Work request
Reproduce the data word for word, keeping every line complete.

/---
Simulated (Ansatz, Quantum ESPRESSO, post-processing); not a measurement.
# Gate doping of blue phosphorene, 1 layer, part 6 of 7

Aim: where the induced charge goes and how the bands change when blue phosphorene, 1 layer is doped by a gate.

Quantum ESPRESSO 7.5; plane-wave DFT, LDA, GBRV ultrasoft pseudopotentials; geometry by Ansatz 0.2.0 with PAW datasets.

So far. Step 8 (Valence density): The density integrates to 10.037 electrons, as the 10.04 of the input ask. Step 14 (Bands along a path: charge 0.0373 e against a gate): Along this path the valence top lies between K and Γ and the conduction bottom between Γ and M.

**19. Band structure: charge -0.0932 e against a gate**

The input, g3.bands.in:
\---

Written reply
Simulated (Ansatz, Quantum ESPRESSO, post-processing); not a measurement.
# Gate doping of blue phosphorene, 1 layer, part 6 of 7

Aim: where the induced charge goes and how the bands change when blue phosphorene, 1 layer is doped by a gate.

Quantum ESPRESSO 7.5; plane-wave DFT, LDA, GBRV ultrasoft pseudopotentials; geometry by Ansatz 0.2.0 with PAW datasets.

So far. Step 8 (Valence density): The density integrates to 10.037 electrons, as the 10.04 of the input ask. Step 14 (Bands along a path: charge 0.0373 e against a gate): Along this path the valence top lies between K and Γ and the conduction bottom between Γ and M.

**19. Band structure: charge -0.0932 e against a gate**

The input, g3.bands.in:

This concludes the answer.